(GIVEN ENTRIES):
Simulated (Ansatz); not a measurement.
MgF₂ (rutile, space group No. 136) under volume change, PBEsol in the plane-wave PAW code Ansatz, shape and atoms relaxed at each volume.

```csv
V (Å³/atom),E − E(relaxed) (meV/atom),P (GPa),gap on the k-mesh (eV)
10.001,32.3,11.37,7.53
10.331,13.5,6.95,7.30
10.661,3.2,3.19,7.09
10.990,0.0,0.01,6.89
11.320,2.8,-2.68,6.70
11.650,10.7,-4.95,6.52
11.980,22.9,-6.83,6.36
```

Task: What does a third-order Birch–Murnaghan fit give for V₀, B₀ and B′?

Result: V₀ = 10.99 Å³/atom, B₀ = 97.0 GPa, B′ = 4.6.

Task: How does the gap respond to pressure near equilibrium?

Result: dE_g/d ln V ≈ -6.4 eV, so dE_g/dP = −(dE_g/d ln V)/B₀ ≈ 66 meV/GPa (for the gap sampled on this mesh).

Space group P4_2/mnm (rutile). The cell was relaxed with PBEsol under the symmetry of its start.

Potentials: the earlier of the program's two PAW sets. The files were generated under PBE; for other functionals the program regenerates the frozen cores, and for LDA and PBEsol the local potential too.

(ASSIGNED TASK):
In the entries above, find the line with "Result: V₀ = 10.99" and the line with "Space group P4_2/mnm", then restate word for word both of them and every line between, with nothing more.

(ANSWER SPACE):
Result: V₀ = 10.99 Å³/atom, B₀ = 97.0 GPa, B′ = 4.6.

Task: How does the gap respond to pressure near equilibrium?

Result: dE_g/d ln V ≈ -6.4 eV, so dE_g/dP = −(dE_g/d ln V)/B₀ ≈ 66 meV/GPa (for the gap sampled on this mesh).

Space group P4_2/mnm (rutile). The cell was relaxed with PBEsol under the symmetry of its start.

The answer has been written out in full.